- Opening Delimiter -

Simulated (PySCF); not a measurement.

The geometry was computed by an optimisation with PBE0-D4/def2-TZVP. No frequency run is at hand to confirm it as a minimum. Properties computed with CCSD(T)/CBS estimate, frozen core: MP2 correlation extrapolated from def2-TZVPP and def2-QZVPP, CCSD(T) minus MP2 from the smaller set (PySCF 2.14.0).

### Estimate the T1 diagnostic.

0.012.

- Closing Delimiter -

Activity
From the first line of the listing above to the line that contains "The geometry was", inclusive, restate every line word for word. Nothing else belongs in the answer.

Response box
Simulated (PySCF); not a measurement.

The geometry was computed by an optimisation with PBE0-D4/def2-TZVP. No frequency run is at hand to confirm it as a minimum. Properties computed with CCSD(T)/CBS estimate, frozen core: MP2 correlation extrapolated from def2-TZVPP and def2-QZVPP, CCSD(T) minus MP2 from the smaller set (PySCF 2.14.0).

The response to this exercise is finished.